_Required action_: Retype exactly the lines below, beginning with the first and ending with the line where "A disordered network" appears.

━━━━━━━━

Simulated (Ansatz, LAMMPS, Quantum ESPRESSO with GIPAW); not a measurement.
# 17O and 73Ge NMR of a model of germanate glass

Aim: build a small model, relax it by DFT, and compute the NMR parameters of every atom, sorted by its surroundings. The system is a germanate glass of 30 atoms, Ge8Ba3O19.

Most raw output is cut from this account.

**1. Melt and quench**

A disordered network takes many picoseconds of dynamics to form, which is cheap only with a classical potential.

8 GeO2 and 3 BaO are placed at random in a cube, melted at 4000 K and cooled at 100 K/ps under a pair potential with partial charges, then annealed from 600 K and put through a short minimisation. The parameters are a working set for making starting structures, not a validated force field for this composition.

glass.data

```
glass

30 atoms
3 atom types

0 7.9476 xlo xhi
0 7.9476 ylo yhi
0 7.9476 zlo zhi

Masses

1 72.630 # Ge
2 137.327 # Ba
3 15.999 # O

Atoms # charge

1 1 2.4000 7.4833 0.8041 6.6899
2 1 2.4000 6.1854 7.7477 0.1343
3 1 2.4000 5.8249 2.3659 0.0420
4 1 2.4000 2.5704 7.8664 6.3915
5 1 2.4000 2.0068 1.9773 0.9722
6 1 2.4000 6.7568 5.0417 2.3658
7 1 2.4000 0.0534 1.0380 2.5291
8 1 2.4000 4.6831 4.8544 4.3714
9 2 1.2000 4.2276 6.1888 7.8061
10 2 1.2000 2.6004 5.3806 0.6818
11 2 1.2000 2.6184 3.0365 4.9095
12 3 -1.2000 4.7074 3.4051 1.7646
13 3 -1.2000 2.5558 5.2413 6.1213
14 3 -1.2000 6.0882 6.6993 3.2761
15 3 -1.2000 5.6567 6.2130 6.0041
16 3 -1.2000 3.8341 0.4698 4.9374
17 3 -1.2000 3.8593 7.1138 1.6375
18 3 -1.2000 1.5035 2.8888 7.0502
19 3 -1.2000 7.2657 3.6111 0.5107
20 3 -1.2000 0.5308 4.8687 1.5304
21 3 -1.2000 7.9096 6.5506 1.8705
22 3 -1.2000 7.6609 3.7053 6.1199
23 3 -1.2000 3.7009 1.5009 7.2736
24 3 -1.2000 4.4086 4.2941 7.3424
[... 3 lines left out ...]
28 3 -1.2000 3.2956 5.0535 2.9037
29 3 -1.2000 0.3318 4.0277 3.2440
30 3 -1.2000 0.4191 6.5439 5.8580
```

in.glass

━━━━━━━━

_Exercise response_:
Simulated (Ansatz, LAMMPS, Quantum ESPRESSO with GIPAW); not a measurement.
# 17O and 73Ge NMR of a model of germanate glass

Aim: build a small model, relax it by DFT, and compute the NMR parameters of every atom, sorted by its surroundings. The system is a germanate glass of 30 atoms, Ge8Ba3O19.

Most raw output is cut from this account.

**1. Melt and quench**

A disordered network takes many picoseconds of dynamics to form, which is cheap only with a classical potential.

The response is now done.